Only the lines from the start of the entries through the line with "One way to write" are wanted; please output them exactly.

##### Supplied material

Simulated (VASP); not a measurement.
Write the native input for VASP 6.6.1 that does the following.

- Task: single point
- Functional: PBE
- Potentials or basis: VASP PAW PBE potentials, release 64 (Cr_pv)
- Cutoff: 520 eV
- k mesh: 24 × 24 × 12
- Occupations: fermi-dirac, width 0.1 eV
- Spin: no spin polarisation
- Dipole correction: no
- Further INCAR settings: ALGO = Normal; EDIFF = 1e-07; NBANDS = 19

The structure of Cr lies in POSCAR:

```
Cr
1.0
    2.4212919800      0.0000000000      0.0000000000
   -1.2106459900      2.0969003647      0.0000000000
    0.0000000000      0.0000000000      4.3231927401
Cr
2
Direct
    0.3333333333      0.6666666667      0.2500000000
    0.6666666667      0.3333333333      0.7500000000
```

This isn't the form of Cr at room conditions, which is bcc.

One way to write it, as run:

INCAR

##########

-- Task output --
Simulated (VASP); not a measurement.
Write the native input for VASP 6.6.1 that does the following.

- Task: single point
- Functional: PBE
- Potentials or basis: VASP PAW PBE potentials, release 64 (Cr_pv)
- Cutoff: 520 eV
- k mesh: 24 × 24 × 12
- Occupations: fermi-dirac, width 0.1 eV
- Spin: no spin polarisation
- Dipole correction: no
- Further INCAR settings: ALGO = Normal; EDIFF = 1e-07; NBANDS = 19

The structure of Cr lies in POSCAR:

```
Cr
1.0
    2.4212919800      0.0000000000      0.0000000000
   -1.2106459900      2.0969003647      0.0000000000
    0.0000000000      0.0000000000      4.3231927401
Cr
2
Direct
    0.3333333333      0.6666666667      0.2500000000
    0.6666666667      0.3333333333      0.7500000000
```

This isn't the form of Cr at room conditions, which is bcc.

One way to write it, as run:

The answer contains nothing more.